◆ **Work task**
Your task is to transcribe, without alteration, the lines from the top of the material below through the line bearing "## Step 1: The crystal as given", inclusive.

-------------------------

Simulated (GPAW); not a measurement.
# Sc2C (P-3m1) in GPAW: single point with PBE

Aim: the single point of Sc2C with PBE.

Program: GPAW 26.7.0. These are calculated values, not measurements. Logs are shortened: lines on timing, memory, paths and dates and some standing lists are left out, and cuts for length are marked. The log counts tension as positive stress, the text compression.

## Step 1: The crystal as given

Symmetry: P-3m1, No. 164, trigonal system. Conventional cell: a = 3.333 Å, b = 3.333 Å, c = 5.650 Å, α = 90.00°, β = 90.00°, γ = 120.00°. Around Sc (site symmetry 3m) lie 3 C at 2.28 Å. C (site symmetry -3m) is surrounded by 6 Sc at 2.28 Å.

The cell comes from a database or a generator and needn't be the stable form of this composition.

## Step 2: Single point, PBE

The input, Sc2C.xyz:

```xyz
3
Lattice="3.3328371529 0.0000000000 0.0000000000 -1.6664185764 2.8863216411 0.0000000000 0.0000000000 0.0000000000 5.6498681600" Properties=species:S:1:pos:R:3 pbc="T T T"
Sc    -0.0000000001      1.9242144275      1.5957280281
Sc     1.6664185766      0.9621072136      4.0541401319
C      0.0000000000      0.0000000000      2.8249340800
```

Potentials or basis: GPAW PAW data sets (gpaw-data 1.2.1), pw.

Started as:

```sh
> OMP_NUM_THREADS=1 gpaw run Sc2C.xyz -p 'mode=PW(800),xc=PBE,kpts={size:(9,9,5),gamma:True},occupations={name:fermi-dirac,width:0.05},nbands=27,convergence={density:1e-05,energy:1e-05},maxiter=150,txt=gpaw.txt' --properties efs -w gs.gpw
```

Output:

-------------------------

◆ **Your response**
Simulated (GPAW); not a measurement.
# Sc2C (P-3m1) in GPAW: single point with PBE

Aim: the single point of Sc2C with PBE.

Program: GPAW 26.7.0. These are calculated values, not measurements. Logs are shortened: lines on timing, memory, paths and dates and some standing lists are left out, and cuts for length are marked. The log counts tension as positive stress, the text compression.

## Step 1: The crystal as given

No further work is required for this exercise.